SOURCE DATA =
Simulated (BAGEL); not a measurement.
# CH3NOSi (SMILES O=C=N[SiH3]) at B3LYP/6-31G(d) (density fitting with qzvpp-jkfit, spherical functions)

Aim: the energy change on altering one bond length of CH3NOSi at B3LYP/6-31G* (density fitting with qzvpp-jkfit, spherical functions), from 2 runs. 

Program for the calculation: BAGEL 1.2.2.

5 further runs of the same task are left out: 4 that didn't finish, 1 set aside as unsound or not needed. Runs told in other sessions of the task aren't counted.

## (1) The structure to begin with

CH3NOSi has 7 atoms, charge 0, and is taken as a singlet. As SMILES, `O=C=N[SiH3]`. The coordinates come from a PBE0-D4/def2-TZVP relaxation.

ASSIGNMENT =
Please reproduce all of the records exactly as they stand.

ANSWER AREA =
Simulated (BAGEL); not a measurement.
# CH3NOSi (SMILES O=C=N[SiH3]) at B3LYP/6-31G(d) (density fitting with qzvpp-jkfit, spherical functions)

Aim: the energy change on altering one bond length of CH3NOSi at B3LYP/6-31G* (density fitting with qzvpp-jkfit, spherical functions), from 2 runs. 

Program for the calculation: BAGEL 1.2.2.

5 further runs of the same task are left out: 4 that didn't finish, 1 set aside as unsound or not needed. Runs told in other sessions of the task aren't counted.

## (1) The structure to begin with

CH3NOSi has 7 atoms, charge 0, and is taken as a singlet. As SMILES, `O=C=N[SiH3]`. The coordinates come from a PBE0-D4/def2-TZVP relaxation.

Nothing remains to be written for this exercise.